• _Work item_: All lines before the one containing "All numbers below", plus that line itself, are to be printed exactly as they appear below.

[[ Data to examine, beginning ]]
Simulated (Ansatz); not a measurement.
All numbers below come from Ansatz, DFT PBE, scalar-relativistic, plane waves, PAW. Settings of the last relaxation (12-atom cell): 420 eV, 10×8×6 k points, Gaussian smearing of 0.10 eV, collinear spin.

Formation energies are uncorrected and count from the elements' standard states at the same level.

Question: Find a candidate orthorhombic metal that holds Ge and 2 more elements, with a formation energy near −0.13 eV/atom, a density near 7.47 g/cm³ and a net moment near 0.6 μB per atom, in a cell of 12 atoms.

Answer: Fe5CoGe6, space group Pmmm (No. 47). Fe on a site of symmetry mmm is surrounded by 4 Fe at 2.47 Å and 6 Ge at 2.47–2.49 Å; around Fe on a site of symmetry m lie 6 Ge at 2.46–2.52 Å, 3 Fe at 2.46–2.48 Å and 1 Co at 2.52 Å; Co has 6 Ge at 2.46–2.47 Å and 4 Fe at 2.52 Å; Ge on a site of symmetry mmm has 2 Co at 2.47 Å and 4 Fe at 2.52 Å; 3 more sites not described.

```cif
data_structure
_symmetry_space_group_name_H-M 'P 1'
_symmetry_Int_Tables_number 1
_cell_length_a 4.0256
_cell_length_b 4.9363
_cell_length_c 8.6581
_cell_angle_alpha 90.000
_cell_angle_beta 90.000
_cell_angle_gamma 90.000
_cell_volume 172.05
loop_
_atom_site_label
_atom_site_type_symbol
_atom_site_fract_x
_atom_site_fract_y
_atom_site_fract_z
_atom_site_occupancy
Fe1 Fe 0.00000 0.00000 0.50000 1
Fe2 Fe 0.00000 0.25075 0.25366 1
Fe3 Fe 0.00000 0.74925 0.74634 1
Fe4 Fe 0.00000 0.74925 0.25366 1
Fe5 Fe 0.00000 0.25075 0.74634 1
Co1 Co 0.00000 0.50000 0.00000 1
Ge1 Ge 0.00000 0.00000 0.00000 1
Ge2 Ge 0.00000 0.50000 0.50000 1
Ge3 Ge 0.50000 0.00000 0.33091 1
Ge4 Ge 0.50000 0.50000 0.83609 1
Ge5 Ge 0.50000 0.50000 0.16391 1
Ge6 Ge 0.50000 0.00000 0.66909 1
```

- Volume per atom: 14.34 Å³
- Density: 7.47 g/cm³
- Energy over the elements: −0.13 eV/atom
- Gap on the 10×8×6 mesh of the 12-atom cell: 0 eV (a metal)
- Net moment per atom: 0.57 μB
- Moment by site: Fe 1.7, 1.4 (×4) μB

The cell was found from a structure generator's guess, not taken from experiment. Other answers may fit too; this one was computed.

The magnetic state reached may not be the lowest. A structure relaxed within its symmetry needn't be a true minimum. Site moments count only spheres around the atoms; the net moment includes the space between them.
[[ Data to examine, end ]]

• _Answer section_:
Simulated (Ansatz); not a measurement.
All numbers below come from Ansatz, DFT PBE, scalar-relativistic, plane waves, PAW. Settings of the last relaxation (12-atom cell): 420 eV, 10×8×6 k points, Gaussian smearing of 0.10 eV, collinear spin.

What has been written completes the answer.